* ACTION ITEM
All of the entries should be returned without a single change.

+++ SUPPLIED RECORDS

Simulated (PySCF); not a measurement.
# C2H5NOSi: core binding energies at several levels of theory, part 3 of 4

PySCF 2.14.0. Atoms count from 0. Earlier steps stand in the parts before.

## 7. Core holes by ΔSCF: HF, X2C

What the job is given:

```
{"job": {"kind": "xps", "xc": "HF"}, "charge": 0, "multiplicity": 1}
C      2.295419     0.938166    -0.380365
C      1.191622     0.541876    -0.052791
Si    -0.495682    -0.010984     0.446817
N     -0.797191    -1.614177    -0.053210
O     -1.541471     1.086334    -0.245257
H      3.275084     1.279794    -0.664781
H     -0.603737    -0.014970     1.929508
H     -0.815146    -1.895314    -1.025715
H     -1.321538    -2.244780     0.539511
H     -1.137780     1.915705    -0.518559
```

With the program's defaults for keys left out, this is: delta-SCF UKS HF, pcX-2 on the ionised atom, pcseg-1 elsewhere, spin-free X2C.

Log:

++++++

* REPLY
Simulated (PySCF); not a measurement.
# C2H5NOSi: core binding energies at several levels of theory, part 3 of 4

PySCF 2.14.0. Atoms count from 0. Earlier steps stand in the parts before.

## 7. Core holes by ΔSCF: HF, X2C

What the job is given:

```
{"job": {"kind": "xps", "xc": "HF"}, "charge": 0, "multiplicity": 1}
C      2.295419     0.938166    -0.380365
C      1.191622     0.541876    -0.052791
Si    -0.495682    -0.010984     0.446817
N     -0.797191    -1.614177    -0.053210
O     -1.541471     1.086334    -0.245257
H      3.275084     1.279794    -0.664781
H     -0.603737    -0.014970     1.929508
H     -0.815146    -1.895314    -1.025715
H     -1.321538    -2.244780     0.539511
H     -1.137780     1.915705    -0.518559
```

With the program's defaults for keys left out, this is: delta-SCF UKS HF, pcX-2 on the ionised atom, pcseg-1 elsewhere, spin-free X2C.

Log:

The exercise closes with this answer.